[BRIEF]: Among the entries below, extract exactly the lines that run from the one with "-12536.78106 | -12244.94236 |" through the one with "LDA: (-17087.28951) −", both ends included.

⟨

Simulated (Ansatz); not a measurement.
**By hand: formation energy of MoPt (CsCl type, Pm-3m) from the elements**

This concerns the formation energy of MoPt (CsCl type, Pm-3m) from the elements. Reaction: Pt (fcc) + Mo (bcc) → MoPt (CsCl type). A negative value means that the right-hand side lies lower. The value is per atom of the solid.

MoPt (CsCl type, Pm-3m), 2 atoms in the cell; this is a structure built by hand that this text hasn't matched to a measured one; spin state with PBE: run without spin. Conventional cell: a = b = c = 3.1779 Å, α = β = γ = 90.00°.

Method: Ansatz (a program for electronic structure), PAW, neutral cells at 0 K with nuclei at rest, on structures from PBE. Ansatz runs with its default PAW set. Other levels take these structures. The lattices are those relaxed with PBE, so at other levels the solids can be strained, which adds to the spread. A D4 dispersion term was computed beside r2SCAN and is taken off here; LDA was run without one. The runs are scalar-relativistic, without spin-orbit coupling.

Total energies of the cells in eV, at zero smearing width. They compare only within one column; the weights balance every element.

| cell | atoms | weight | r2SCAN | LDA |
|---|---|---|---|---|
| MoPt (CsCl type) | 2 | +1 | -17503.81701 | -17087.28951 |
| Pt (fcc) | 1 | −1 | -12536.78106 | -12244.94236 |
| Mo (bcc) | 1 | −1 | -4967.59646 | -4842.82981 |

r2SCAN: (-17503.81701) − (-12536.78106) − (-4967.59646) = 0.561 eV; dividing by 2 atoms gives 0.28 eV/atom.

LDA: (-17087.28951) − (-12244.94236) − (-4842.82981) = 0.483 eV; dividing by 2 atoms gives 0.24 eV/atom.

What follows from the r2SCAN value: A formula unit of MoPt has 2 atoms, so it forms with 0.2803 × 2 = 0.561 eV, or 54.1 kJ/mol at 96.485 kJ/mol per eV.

⟩

[WRITTEN REPLY]:
| Pt (fcc) | 1 | −1 | -12536.78106 | -12244.94236 |
| Mo (bcc) | 1 | −1 | -4967.59646 | -4842.82981 |

r2SCAN: (-17503.81701) − (-12536.78106) − (-4967.59646) = 0.561 eV; dividing by 2 atoms gives 0.28 eV/atom.

LDA: (-17087.28951) − (-12244.94236) − (-4842.82981) = 0.483 eV; dividing by 2 atoms gives 0.24 eV/atom.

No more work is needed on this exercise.